Task item:
Return only that part of the material below which starts with the line containing "4.47 | -1.37 |" and goes on through the line containing "5.14 | 1.08 |", restated exactly.

Data listing:

=======

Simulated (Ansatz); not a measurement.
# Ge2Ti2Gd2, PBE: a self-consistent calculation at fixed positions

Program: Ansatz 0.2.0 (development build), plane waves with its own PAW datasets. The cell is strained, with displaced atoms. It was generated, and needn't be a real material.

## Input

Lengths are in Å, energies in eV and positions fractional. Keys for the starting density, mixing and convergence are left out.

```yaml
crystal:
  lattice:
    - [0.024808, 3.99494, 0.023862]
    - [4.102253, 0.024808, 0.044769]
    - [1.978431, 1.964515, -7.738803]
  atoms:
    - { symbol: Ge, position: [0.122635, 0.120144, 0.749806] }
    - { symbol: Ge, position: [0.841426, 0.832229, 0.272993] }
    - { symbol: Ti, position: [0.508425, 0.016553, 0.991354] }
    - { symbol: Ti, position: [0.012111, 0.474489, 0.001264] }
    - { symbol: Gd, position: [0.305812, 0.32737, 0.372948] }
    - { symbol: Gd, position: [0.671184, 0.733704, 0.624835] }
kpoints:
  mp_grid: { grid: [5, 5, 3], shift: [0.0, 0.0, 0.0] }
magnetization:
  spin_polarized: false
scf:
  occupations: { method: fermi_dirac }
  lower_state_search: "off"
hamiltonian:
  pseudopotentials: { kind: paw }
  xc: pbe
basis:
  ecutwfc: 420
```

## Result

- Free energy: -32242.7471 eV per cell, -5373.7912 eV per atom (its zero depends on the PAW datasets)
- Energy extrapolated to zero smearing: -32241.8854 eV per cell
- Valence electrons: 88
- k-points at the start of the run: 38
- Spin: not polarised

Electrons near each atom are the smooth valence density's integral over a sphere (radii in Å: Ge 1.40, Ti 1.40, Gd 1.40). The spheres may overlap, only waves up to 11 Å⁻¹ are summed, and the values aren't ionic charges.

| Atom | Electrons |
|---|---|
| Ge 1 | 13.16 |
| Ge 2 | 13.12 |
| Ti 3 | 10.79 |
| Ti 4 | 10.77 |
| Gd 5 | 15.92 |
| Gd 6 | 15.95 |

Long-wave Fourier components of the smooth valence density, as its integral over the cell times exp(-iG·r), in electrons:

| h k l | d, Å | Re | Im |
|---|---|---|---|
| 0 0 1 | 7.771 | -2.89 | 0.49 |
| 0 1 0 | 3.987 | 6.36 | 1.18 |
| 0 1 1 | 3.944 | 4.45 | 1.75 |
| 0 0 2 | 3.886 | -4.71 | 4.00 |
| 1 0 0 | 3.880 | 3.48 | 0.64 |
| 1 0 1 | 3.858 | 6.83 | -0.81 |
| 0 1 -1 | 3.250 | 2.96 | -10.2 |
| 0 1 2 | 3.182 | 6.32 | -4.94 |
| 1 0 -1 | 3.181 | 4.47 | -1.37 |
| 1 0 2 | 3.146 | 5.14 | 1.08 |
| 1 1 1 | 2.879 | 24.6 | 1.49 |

=======

Your response:
| 1 0 -1 | 3.181 | 4.47 | -1.37 |
| 1 0 2 | 3.146 | 5.14 | 1.08 |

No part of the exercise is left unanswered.